**Assignment**
What is needed is an exact copy of all the records below.

┄┄┄┄┄┄┄┄┄┄┄┄┄┄┄┄┄┄┄┄
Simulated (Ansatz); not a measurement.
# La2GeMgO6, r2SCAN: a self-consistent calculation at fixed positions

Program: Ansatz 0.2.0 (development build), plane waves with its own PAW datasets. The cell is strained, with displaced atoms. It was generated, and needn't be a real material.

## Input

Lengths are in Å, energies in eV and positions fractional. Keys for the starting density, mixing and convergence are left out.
┄┄┄┄┄┄┄┄┄┄┄┄┄┄┄┄┄┄┄┄

**Response area**
Simulated (Ansatz); not a measurement.
# La2GeMgO6, r2SCAN: a self-consistent calculation at fixed positions

Program: Ansatz 0.2.0 (development build), plane waves with its own PAW datasets. The cell is strained, with displaced atoms. It was generated, and needn't be a real material.

## Input

Lengths are in Å, energies in eV and positions fractional. Keys for the starting density, mixing and convergence are left out.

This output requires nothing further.